**Assigned task:** From the entries below, please output exactly the lines starting at the one containing "The run lets the atoms move in a fixed cell." and ending at the one containing "Q: Is this structure", both included.

**Data for review:**
:::::

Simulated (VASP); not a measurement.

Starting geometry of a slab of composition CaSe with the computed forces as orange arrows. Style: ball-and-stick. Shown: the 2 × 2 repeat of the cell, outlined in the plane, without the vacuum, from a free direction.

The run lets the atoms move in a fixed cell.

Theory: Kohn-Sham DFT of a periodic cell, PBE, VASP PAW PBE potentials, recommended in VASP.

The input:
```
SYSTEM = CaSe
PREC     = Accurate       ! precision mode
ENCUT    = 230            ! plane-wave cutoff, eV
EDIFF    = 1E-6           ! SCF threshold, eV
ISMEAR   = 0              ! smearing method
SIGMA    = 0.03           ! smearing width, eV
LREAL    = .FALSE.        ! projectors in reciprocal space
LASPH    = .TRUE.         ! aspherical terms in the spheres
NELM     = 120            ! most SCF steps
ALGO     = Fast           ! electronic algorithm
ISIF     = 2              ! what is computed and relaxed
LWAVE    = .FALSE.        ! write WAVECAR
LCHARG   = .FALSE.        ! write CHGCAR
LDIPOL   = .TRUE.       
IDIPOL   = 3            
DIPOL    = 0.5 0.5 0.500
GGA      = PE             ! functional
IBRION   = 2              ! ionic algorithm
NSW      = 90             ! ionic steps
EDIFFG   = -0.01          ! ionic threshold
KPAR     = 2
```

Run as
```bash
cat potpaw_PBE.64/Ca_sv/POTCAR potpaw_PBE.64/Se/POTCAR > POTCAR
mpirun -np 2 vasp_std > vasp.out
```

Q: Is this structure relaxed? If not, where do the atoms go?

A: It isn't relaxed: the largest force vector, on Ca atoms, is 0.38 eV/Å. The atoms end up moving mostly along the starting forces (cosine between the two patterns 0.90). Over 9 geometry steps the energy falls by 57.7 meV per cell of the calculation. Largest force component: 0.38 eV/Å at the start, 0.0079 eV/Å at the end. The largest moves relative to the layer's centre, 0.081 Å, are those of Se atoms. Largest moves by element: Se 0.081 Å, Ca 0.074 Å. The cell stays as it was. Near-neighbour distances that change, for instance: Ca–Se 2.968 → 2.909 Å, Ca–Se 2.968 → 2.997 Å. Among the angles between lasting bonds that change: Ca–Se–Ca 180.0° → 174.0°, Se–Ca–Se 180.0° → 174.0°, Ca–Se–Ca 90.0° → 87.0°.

:::::

**Task solution:**
The run lets the atoms move in a fixed cell.

Theory: Kohn-Sham DFT of a periodic cell, PBE, VASP PAW PBE potentials, recommended in VASP.

The input:
```
SYSTEM = CaSe
PREC     = Accurate       ! precision mode
ENCUT    = 230            ! plane-wave cutoff, eV
EDIFF    = 1E-6           ! SCF threshold, eV
ISMEAR   = 0              ! smearing method
SIGMA    = 0.03           ! smearing width, eV
LREAL    = .FALSE.        ! projectors in reciprocal space
LASPH    = .TRUE.         ! aspherical terms in the spheres
NELM     = 120            ! most SCF steps
ALGO     = Fast           ! electronic algorithm
ISIF     = 2              ! what is computed and relaxed
LWAVE    = .FALSE.        ! write WAVECAR
LCHARG   = .FALSE.        ! write CHGCAR
LDIPOL   = .TRUE.       
IDIPOL   = 3            
DIPOL    = 0.5 0.5 0.500
GGA      = PE             ! functional
IBRION   = 2              ! ionic algorithm
NSW      = 90             ! ionic steps
EDIFFG   = -0.01          ! ionic threshold
KPAR     = 2
```

Run as
```bash
cat potpaw_PBE.64/Ca_sv/POTCAR potpaw_PBE.64/Se/POTCAR > POTCAR
mpirun -np 2 vasp_std > vasp.out
```

Q: Is this structure relaxed? If not, where do the atoms go?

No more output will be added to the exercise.